**Exercise**:
Retype the records below from their first line through the line containing "The structure as it stands in the input.", and include nothing else.

-- Opening Marker --

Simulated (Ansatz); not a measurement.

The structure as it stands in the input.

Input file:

-- Closing Marker --

**Reply**:
Simulated (Ansatz); not a measurement.

The structure as it stands in the input.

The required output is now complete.